[Input data Boundary: Start]

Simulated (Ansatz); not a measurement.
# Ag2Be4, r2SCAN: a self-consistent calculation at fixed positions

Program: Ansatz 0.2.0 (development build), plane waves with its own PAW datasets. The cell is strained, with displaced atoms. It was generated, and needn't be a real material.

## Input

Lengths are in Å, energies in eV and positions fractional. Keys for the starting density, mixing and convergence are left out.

[Input data Boundary: End]

Work order:
Output the records above in full, with nothing altered.

Problem solution:
Simulated (Ansatz); not a measurement.
# Ag2Be4, r2SCAN: a self-consistent calculation at fixed positions

Program: Ansatz 0.2.0 (development build), plane waves with its own PAW datasets. The cell is strained, with displaced atoms. It was generated, and needn't be a real material.

## Input

Lengths are in Å, energies in eV and positions fractional. Keys for the starting density, mixing and convergence are left out.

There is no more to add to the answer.